WORK ORDER: Could you reproduce every entry that follows, exactly as shown?

DATA SHOWN:
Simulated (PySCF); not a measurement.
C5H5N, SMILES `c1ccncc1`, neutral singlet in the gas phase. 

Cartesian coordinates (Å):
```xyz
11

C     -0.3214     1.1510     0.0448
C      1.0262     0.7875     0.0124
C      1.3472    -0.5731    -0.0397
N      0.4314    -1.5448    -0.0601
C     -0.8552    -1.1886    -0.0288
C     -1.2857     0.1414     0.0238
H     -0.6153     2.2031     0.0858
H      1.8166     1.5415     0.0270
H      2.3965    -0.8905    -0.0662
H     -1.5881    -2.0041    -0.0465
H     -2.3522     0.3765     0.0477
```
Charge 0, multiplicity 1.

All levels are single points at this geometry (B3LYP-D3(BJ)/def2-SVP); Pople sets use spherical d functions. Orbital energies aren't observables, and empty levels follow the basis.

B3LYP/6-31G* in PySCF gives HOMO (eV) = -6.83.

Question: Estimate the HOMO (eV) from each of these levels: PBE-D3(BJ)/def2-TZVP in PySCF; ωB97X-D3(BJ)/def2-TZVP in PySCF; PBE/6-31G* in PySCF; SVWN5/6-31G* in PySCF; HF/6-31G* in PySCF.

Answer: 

YOUR SOLUTION:
Simulated (PySCF); not a measurement.
C5H5N, SMILES `c1ccncc1`, neutral singlet in the gas phase. 

Cartesian coordinates (Å):
```xyz
11

C     -0.3214     1.1510     0.0448
C      1.0262     0.7875     0.0124
C      1.3472    -0.5731    -0.0397
N      0.4314    -1.5448    -0.0601
C     -0.8552    -1.1886    -0.0288
C     -1.2857     0.1414     0.0238
H     -0.6153     2.2031     0.0858
H      1.8166     1.5415     0.0270
H      2.3965    -0.8905    -0.0662
H     -1.5881    -2.0041    -0.0465
H     -2.3522     0.3765     0.0477
```
Charge 0, multiplicity 1.

All levels are single points at this geometry (B3LYP-D3(BJ)/def2-SVP); Pople sets use spherical d functions. Orbital energies aren't observables, and empty levels follow the basis.

B3LYP/6-31G* in PySCF gives HOMO (eV) = -6.83.

Question: Estimate the HOMO (eV) from each of these levels: PBE-D3(BJ)/def2-TZVP in PySCF; ωB97X-D3(BJ)/def2-TZVP in PySCF; PBE/6-31G* in PySCF; SVWN5/6-31G* in PySCF; HF/6-31G* in PySCF.

Answer: 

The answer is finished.